REQUIREMENT.
The data shown below should all be retyped exactly.

+---+

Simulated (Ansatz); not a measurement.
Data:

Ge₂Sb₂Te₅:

+---+

TASK RESPONSE.
Simulated (Ansatz); not a measurement.
Data:

Ge₂Sb₂Te₅:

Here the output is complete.